• [Work task]: Copy out every record below with complete accuracy.

• [Records supplied]:
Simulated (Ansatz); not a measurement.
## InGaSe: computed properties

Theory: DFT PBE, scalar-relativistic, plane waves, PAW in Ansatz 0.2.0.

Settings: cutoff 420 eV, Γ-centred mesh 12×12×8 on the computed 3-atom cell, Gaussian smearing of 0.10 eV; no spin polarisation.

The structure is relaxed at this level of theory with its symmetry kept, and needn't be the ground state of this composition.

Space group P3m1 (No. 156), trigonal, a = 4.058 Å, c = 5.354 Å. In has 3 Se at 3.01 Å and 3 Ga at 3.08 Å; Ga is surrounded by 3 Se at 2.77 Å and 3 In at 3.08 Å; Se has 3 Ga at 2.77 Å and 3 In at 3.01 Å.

• [Answer space]:
Simulated (Ansatz); not a measurement.
## InGaSe: computed properties

Theory: DFT PBE, scalar-relativistic, plane waves, PAW in Ansatz 0.2.0.

Settings: cutoff 420 eV, Γ-centred mesh 12×12×8 on the computed 3-atom cell, Gaussian smearing of 0.10 eV; no spin polarisation.

The structure is relaxed at this level of theory with its symmetry kept, and needn't be the ground state of this composition.

Space group P3m1 (No. 156), trigonal, a = 4.058 Å, c = 5.354 Å. In has 3 Se at 3.01 Å and 3 Ga at 3.08 Å; Ga is surrounded by 3 Se at 2.77 Å and 3 In at 3.08 Å; Se has 3 Ga at 2.77 Å and 3 In at 3.01 Å.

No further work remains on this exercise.